**DATA PROVIDED**
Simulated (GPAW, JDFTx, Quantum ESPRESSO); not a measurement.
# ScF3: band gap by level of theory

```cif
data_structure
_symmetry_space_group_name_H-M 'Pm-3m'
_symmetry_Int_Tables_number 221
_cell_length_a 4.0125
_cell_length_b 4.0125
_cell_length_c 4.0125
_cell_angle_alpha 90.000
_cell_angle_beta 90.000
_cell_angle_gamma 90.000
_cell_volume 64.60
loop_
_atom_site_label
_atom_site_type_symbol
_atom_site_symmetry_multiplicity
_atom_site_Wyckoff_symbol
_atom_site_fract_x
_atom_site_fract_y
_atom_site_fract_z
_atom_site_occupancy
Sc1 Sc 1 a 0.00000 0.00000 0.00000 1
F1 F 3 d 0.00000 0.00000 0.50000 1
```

**WORK ORDER**
All lines in the material are to be returned exactly.

**ANSWER SPACE**
Simulated (GPAW, JDFTx, Quantum ESPRESSO); not a measurement.
# ScF3: band gap by level of theory

```cif
data_structure
_symmetry_space_group_name_H-M 'Pm-3m'
_symmetry_Int_Tables_number 221
_cell_length_a 4.0125
_cell_length_b 4.0125
_cell_length_c 4.0125
_cell_angle_alpha 90.000
_cell_angle_beta 90.000
_cell_angle_gamma 90.000
_cell_volume 64.60
loop_
_atom_site_label
_atom_site_type_symbol
_atom_site_symmetry_multiplicity
_atom_site_Wyckoff_symbol
_atom_site_fract_x
_atom_site_fract_y
_atom_site_fract_z
_atom_site_occupancy
Sc1 Sc 1 a 0.00000 0.00000 0.00000 1
F1 F 3 d 0.00000 0.00000 0.50000 1
```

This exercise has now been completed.